_WORK ITEM_
The answer must match the material word for word, with every line included.

:: DATASET EXCERPTS

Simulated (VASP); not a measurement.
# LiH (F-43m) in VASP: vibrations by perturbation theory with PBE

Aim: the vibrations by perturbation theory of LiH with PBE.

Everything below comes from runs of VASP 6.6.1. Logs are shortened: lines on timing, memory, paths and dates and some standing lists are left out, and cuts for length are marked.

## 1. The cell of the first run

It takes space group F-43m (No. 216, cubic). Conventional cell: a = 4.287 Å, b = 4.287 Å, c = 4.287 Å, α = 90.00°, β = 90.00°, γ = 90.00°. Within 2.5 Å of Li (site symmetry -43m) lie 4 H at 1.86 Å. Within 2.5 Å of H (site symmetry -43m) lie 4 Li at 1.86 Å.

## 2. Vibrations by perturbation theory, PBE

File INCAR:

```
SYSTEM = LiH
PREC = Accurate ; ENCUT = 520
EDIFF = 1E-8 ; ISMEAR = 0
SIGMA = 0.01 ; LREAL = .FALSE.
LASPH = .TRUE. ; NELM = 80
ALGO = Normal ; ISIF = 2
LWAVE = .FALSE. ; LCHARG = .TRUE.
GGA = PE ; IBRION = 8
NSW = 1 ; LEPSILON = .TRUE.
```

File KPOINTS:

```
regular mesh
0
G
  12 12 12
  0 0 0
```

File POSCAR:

::::

_ANSWER BOX_
Simulated (VASP); not a measurement.
# LiH (F-43m) in VASP: vibrations by perturbation theory with PBE

Aim: the vibrations by perturbation theory of LiH with PBE.

Everything below comes from runs of VASP 6.6.1. Logs are shortened: lines on timing, memory, paths and dates and some standing lists are left out, and cuts for length are marked.

## 1. The cell of the first run

It takes space group F-43m (No. 216, cubic). Conventional cell: a = 4.287 Å, b = 4.287 Å, c = 4.287 Å, α = 90.00°, β = 90.00°, γ = 90.00°. Within 2.5 Å of Li (site symmetry -43m) lie 4 H at 1.86 Å. Within 2.5 Å of H (site symmetry -43m) lie 4 Li at 1.86 Å.

## 2. Vibrations by perturbation theory, PBE

File INCAR:

```
SYSTEM = LiH
PREC = Accurate ; ENCUT = 520
EDIFF = 1E-8 ; ISMEAR = 0
SIGMA = 0.01 ; LREAL = .FALSE.
LASPH = .TRUE. ; NELM = 80
ALGO = Normal ; ISIF = 2
LWAVE = .FALSE. ; LCHARG = .TRUE.
GGA = PE ; IBRION = 8
NSW = 1 ; LEPSILON = .TRUE.
```

File KPOINTS:

```
regular mesh
0
G
  12 12 12
  0 0 0
```

File POSCAR:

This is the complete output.